Listed records:
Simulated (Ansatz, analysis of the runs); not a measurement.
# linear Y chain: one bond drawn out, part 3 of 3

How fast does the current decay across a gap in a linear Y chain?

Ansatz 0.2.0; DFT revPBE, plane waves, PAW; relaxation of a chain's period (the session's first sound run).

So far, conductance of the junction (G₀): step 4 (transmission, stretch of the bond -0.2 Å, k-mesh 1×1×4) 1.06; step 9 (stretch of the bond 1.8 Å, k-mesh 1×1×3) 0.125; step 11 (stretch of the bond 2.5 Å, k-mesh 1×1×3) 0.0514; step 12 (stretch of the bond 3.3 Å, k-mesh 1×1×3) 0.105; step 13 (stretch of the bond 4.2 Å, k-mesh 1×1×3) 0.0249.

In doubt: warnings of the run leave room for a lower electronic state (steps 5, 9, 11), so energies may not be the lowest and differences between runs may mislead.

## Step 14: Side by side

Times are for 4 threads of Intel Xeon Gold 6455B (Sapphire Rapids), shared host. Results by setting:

Brief:
Copy out the entries in full, exactly as they appear.

Result:
Simulated (Ansatz, analysis of the runs); not a measurement.
# linear Y chain: one bond drawn out, part 3 of 3

How fast does the current decay across a gap in a linear Y chain?

Ansatz 0.2.0; DFT revPBE, plane waves, PAW; relaxation of a chain's period (the session's first sound run).

So far, conductance of the junction (G₀): step 4 (transmission, stretch of the bond -0.2 Å, k-mesh 1×1×4) 1.06; step 9 (stretch of the bond 1.8 Å, k-mesh 1×1×3) 0.125; step 11 (stretch of the bond 2.5 Å, k-mesh 1×1×3) 0.0514; step 12 (stretch of the bond 3.3 Å, k-mesh 1×1×3) 0.105; step 13 (stretch of the bond 4.2 Å, k-mesh 1×1×3) 0.0249.

In doubt: warnings of the run leave room for a lower electronic state (steps 5, 9, 11), so energies may not be the lowest and differences between runs may mislead.

## Step 14: Side by side

Times are for 4 threads of Intel Xeon Gold 6455B (Sapphire Rapids), shared host. Results by setting:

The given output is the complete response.